> [Work order]
Only the lines below from the one containing "# GaCu3 (Pm-3m) in VASP: notebook" to the one containing "## 1. The cell of the first run" should be repeated, both included and unchanged.

> [Given information]
****************************************

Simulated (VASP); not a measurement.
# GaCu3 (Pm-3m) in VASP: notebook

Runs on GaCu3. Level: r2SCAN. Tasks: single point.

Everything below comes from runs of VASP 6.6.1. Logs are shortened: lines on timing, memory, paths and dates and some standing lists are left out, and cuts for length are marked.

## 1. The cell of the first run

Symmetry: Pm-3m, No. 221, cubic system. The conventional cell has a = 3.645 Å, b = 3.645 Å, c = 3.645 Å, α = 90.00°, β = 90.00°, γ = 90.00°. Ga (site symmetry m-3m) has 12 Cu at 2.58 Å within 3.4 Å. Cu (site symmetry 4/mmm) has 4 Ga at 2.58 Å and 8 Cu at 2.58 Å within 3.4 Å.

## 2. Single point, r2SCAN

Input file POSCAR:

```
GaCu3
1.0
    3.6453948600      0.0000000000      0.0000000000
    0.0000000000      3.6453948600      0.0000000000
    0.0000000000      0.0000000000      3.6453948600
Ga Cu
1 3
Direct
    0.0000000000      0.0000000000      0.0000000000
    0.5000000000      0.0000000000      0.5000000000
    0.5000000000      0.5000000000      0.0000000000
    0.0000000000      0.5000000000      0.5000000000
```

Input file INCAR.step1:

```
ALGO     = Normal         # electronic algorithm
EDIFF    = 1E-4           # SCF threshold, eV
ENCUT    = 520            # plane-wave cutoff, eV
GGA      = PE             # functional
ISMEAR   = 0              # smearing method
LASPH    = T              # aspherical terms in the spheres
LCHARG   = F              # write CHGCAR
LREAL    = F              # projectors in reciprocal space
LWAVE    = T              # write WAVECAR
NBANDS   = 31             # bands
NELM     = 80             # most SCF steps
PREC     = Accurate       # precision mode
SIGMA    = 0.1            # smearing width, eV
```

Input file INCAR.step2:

****************************************

> [Exercise result]
# GaCu3 (Pm-3m) in VASP: notebook

Runs on GaCu3. Level: r2SCAN. Tasks: single point.

Everything below comes from runs of VASP 6.6.1. Logs are shortened: lines on timing, memory, paths and dates and some standing lists are left out, and cuts for length are marked.

## 1. The cell of the first run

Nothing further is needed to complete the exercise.